Recorded data >>
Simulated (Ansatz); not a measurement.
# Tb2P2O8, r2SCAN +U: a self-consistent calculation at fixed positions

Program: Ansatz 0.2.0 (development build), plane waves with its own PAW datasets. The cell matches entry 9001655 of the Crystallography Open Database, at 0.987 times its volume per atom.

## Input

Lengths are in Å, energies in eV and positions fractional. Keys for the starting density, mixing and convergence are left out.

Required action >>
The required result is a verbatim copy of all the entries.

Problem solution >>
Simulated (Ansatz); not a measurement.
# Tb2P2O8, r2SCAN +U: a self-consistent calculation at fixed positions

Program: Ansatz 0.2.0 (development build), plane waves with its own PAW datasets. The cell matches entry 9001655 of the Crystallography Open Database, at 0.987 times its volume per atom.

## Input

Lengths are in Å, energies in eV and positions fractional. Keys for the starting density, mixing and convergence are left out.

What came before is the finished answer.